• Required action: Copy out the listing below, keeping every character as is.

• Source material:
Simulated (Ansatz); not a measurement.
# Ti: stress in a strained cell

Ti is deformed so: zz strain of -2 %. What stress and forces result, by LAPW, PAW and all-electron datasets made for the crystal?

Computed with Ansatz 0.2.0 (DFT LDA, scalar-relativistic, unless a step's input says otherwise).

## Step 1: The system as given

• Task output:
Simulated (Ansatz); not a measurement.
# Ti: stress in a strained cell

Ti is deformed so: zz strain of -2 %. What stress and forces result, by LAPW, PAW and all-electron datasets made for the crystal?

Computed with Ansatz 0.2.0 (DFT LDA, scalar-relativistic, unless a step's input says otherwise).

## Step 1: The system as given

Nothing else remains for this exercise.